◆ RAW DATA ◆
•••

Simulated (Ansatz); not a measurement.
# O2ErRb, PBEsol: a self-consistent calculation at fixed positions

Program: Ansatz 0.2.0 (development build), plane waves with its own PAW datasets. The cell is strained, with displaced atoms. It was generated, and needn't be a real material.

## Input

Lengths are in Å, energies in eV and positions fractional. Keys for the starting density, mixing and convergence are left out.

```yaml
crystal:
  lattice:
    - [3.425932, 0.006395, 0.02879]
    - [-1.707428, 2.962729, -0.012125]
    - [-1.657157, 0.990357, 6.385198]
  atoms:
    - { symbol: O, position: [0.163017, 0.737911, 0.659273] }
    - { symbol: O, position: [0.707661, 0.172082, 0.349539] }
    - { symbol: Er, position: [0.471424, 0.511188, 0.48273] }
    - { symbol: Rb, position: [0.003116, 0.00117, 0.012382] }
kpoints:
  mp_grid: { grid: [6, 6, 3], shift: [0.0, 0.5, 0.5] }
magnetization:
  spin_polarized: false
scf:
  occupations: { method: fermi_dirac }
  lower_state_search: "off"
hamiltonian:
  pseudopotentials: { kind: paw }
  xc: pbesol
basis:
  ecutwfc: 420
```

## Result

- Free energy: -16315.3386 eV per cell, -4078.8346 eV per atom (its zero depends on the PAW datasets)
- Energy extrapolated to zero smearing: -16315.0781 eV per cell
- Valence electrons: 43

•••

◆ ACTION ITEM ◆
Within the listing above, locate the line containing "Program: Ansatz 0.2.0" and the line containing "- Energy extrapolated". Reproduce those two lines and all lines between them exactly, with nothing added.

◆ ANSWER AREA ◆
Program: Ansatz 0.2.0 (development build), plane waves with its own PAW datasets. The cell is strained, with displaced atoms. It was generated, and needn't be a real material.

## Input

Lengths are in Å, energies in eV and positions fractional. Keys for the starting density, mixing and convergence are left out.

```yaml
crystal:
  lattice:
    - [3.425932, 0.006395, 0.02879]
    - [-1.707428, 2.962729, -0.012125]
    - [-1.657157, 0.990357, 6.385198]
  atoms:
    - { symbol: O, position: [0.163017, 0.737911, 0.659273] }
    - { symbol: O, position: [0.707661, 0.172082, 0.349539] }
    - { symbol: Er, position: [0.471424, 0.511188, 0.48273] }
    - { symbol: Rb, position: [0.003116, 0.00117, 0.012382] }
kpoints:
  mp_grid: { grid: [6, 6, 3], shift: [0.0, 0.5, 0.5] }
magnetization:
  spin_polarized: false
scf:
  occupations: { method: fermi_dirac }
  lower_state_search: "off"
hamiltonian:
  pseudopotentials: { kind: paw }
  xc: pbesol
basis:
  ecutwfc: 420
```

## Result

- Free energy: -16315.3386 eV per cell, -4078.8346 eV per atom (its zero depends on the PAW datasets)
- Energy extrapolated to zero smearing: -16315.0781 eV per cell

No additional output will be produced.